RAW DATA -
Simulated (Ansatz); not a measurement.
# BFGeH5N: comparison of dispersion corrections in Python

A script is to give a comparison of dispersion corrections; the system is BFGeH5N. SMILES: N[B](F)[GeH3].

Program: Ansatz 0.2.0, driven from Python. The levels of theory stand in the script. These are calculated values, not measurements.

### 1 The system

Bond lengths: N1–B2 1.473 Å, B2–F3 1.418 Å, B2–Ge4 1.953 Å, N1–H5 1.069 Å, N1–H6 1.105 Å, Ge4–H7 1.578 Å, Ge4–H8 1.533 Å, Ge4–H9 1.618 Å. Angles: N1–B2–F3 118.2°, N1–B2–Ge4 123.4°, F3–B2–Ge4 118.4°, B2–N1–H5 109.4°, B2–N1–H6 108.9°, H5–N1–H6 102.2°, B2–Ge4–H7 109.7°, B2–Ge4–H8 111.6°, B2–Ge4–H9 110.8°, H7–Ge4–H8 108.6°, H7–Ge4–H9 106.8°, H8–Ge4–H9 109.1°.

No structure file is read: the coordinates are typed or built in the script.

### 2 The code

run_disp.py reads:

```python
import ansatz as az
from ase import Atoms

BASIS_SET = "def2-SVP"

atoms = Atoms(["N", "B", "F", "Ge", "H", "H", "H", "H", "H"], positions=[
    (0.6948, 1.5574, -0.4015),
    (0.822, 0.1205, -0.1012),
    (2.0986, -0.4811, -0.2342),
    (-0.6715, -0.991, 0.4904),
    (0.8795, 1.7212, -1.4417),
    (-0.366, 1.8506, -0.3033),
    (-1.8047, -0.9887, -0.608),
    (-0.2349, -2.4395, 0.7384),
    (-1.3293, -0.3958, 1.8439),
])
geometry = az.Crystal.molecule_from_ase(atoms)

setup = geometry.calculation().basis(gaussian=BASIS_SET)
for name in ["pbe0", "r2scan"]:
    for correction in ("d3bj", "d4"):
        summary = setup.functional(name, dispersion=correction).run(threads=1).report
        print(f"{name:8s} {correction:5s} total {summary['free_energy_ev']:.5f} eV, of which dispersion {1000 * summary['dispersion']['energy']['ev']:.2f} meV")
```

WORK INSTRUCTION -
Look back at the data above. Transcribe exactly the lines starting at the line that contains "Program: Ansatz 0.2.0, driven" and ending at the line that contains "Bond lengths: N1–B2".

RESPONSE BOX -
Program: Ansatz 0.2.0, driven from Python. The levels of theory stand in the script. These are calculated values, not measurements.

### 1 The system

Bond lengths: N1–B2 1.473 Å, B2–F3 1.418 Å, B2–Ge4 1.953 Å, N1–H5 1.069 Å, N1–H6 1.105 Å, Ge4–H7 1.578 Å, Ge4–H8 1.533 Å, Ge4–H9 1.618 Å. Angles: N1–B2–F3 118.2°, N1–B2–Ge4 123.4°, F3–B2–Ge4 118.4°, B2–N1–H5 109.4°, B2–N1–H6 108.9°, H5–N1–H6 102.2°, B2–Ge4–H7 109.7°, B2–Ge4–H8 111.6°, B2–Ge4–H9 110.8°, H7–Ge4–H8 108.6°, H7–Ge4–H9 106.8°, H8–Ge4–H9 109.1°.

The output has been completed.